WORK REQUEST —
Retype the records below from their first line through the line containing "Level of theory: Ansatz, DFT", and include nothing else.

EXTRACTED RECORDS —
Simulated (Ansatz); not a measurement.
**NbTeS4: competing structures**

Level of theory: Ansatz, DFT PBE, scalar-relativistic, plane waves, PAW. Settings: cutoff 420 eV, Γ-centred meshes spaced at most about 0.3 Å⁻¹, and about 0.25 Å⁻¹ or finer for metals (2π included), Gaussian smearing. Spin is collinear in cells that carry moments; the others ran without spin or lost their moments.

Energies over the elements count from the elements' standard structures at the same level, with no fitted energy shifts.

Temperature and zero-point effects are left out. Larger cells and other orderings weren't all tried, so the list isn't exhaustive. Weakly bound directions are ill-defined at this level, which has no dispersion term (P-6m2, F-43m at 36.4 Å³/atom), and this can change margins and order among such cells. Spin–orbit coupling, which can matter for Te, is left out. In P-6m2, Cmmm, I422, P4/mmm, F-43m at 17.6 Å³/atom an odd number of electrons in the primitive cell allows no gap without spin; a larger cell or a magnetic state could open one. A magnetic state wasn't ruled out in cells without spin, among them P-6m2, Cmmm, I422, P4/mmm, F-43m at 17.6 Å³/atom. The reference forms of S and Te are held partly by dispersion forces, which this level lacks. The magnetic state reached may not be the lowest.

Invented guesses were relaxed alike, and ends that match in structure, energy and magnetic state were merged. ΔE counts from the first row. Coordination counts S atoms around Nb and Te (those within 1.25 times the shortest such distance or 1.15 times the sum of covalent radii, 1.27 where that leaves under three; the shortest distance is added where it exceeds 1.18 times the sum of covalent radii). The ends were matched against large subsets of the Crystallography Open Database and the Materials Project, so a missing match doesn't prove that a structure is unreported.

SOLUTION —
Simulated (Ansatz); not a measurement.
**NbTeS4: competing structures**

Level of theory: Ansatz, DFT PBE, scalar-relativistic, plane waves, PAW. Settings: cutoff 420 eV, Γ-centred meshes spaced at most about 0.3 Å⁻¹, and about 0.25 Å⁻¹ or finer for metals (2π included), Gaussian smearing. Spin is collinear in cells that carry moments; the others ran without spin or lost their moments.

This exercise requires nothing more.